Output the full listing below exactly.

#####

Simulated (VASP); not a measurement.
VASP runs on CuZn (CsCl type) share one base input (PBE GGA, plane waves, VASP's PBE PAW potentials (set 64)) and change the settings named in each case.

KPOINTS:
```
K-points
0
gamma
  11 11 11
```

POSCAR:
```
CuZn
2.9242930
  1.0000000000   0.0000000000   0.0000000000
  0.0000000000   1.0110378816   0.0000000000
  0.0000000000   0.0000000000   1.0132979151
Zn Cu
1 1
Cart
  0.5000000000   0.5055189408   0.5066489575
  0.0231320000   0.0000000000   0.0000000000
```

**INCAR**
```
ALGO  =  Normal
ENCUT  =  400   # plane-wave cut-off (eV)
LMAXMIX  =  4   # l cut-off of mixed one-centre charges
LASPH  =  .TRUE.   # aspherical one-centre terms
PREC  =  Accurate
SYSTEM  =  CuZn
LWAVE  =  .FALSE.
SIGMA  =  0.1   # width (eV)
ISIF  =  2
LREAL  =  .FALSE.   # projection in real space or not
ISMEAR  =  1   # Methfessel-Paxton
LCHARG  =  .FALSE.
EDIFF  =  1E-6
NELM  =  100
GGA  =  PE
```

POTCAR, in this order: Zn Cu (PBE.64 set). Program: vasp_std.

#####

Task solution:
Simulated (VASP); not a measurement.
VASP runs on CuZn (CsCl type) share one base input (PBE GGA, plane waves, VASP's PBE PAW potentials (set 64)) and change the settings named in each case.

KPOINTS:
```
K-points
0
gamma
  11 11 11
```

POSCAR:
```
CuZn
2.9242930
  1.0000000000   0.0000000000   0.0000000000
  0.0000000000   1.0110378816   0.0000000000
  0.0000000000   0.0000000000   1.0132979151
Zn Cu
1 1
Cart
  0.5000000000   0.5055189408   0.5066489575
  0.0231320000   0.0000000000   0.0000000000
```

**INCAR**
```
ALGO  =  Normal
ENCUT  =  400   # plane-wave cut-off (eV)
LMAXMIX  =  4   # l cut-off of mixed one-centre charges
LASPH  =  .TRUE.   # aspherical one-centre terms
PREC  =  Accurate
SYSTEM  =  CuZn
LWAVE  =  .FALSE.
SIGMA  =  0.1   # width (eV)
ISIF  =  2
LREAL  =  .FALSE.   # projection in real space or not
ISMEAR  =  1   # Methfessel-Paxton
LCHARG  =  .FALSE.
EDIFF  =  1E-6
NELM  =  100
GGA  =  PE
```

POTCAR, in this order: Zn Cu (PBE.64 set). Program: vasp_std.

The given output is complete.